════════════════
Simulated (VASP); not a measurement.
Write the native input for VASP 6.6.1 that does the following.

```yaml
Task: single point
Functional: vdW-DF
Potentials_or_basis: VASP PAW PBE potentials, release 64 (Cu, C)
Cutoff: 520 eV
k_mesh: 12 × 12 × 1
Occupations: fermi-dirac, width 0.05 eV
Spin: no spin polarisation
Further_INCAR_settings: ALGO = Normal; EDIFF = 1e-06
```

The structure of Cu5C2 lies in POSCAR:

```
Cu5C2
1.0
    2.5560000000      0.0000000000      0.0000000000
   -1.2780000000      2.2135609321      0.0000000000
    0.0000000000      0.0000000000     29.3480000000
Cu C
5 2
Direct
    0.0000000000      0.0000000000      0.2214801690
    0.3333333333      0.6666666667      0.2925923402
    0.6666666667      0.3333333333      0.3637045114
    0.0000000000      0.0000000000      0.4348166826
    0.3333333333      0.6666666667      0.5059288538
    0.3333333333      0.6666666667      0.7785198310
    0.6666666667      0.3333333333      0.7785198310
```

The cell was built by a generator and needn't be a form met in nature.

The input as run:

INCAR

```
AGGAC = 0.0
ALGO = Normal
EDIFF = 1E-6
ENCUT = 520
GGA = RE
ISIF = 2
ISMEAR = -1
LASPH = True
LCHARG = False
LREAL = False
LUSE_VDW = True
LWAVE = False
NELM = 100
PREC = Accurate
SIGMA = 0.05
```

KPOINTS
════════════════

Exactly as they appear above, print all the entries.

YOUR SOLUTION:
Simulated (VASP); not a measurement.
Write the native input for VASP 6.6.1 that does the following.

```yaml
Task: single point
Functional: vdW-DF
Potentials_or_basis: VASP PAW PBE potentials, release 64 (Cu, C)
Cutoff: 520 eV
k_mesh: 12 × 12 × 1
Occupations: fermi-dirac, width 0.05 eV
Spin: no spin polarisation
Further_INCAR_settings: ALGO = Normal; EDIFF = 1e-06
```

The structure of Cu5C2 lies in POSCAR:

```
Cu5C2
1.0
    2.5560000000      0.0000000000      0.0000000000
   -1.2780000000      2.2135609321      0.0000000000
    0.0000000000      0.0000000000     29.3480000000
Cu C
5 2
Direct
    0.0000000000      0.0000000000      0.2214801690
    0.3333333333      0.6666666667      0.2925923402
    0.6666666667      0.3333333333      0.3637045114
    0.0000000000      0.0000000000      0.4348166826
    0.3333333333      0.6666666667      0.5059288538
    0.3333333333      0.6666666667      0.7785198310
    0.6666666667      0.3333333333      0.7785198310
```

The cell was built by a generator and needn't be a form met in nature.

The input as run:

INCAR

```
AGGAC = 0.0
ALGO = Normal
EDIFF = 1E-6
ENCUT = 520
GGA = RE
ISIF = 2
ISMEAR = -1
LASPH = True
LCHARG = False
LREAL = False
LUSE_VDW = True
LWAVE = False
NELM = 100
PREC = Accurate
SIGMA = 0.05
```

KPOINTS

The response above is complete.